- _EXTRACTED ENTRIES_:
┏━━
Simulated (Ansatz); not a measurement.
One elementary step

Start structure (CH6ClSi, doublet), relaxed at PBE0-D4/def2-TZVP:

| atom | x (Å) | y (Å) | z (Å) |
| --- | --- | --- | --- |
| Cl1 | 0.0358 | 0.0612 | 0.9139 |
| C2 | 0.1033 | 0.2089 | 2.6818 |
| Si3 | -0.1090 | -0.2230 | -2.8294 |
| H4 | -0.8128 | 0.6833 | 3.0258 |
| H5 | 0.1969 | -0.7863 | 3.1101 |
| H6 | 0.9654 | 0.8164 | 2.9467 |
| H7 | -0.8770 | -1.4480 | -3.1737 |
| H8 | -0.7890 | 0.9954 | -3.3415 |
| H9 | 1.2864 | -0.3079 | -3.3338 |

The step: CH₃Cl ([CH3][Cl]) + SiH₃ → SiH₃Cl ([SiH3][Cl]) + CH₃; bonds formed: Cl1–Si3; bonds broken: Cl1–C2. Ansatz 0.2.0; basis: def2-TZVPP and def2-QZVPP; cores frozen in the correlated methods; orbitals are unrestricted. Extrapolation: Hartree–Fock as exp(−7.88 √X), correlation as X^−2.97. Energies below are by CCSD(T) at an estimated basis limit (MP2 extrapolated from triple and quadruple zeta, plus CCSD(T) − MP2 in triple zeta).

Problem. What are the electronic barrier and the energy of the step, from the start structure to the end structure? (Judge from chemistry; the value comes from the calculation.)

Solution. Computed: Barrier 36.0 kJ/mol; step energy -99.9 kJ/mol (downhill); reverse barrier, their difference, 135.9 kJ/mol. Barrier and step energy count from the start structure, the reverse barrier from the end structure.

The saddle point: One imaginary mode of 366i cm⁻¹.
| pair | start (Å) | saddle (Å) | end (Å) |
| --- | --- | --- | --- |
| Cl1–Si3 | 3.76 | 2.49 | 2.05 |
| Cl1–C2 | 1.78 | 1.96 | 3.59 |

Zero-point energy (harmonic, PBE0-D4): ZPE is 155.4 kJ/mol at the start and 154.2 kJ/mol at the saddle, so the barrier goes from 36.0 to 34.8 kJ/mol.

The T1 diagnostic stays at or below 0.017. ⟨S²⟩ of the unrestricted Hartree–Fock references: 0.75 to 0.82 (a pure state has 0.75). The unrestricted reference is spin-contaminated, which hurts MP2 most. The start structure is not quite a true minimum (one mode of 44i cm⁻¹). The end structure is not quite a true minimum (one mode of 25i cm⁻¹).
┗━━

- _WORK ITEM_: From the entries above, restate word for word the lines from the line containing "Start structure (CH6ClSi, doublet), relaxed" to the line containing "-1.4480 | -3.1737 |", both ends included, and nothing more.

- _TASK OUTPUT_:
Start structure (CH6ClSi, doublet), relaxed at PBE0-D4/def2-TZVP:

| atom | x (Å) | y (Å) | z (Å) |
| --- | --- | --- | --- |
| Cl1 | 0.0358 | 0.0612 | 0.9139 |
| C2 | 0.1033 | 0.2089 | 2.6818 |
| Si3 | -0.1090 | -0.2230 | -2.8294 |
| H4 | -0.8128 | 0.6833 | 3.0258 |
| H5 | 0.1969 | -0.7863 | 3.1101 |
| H6 | 0.9654 | 0.8164 | 2.9467 |
| H7 | -0.8770 | -1.4480 | -3.1737 |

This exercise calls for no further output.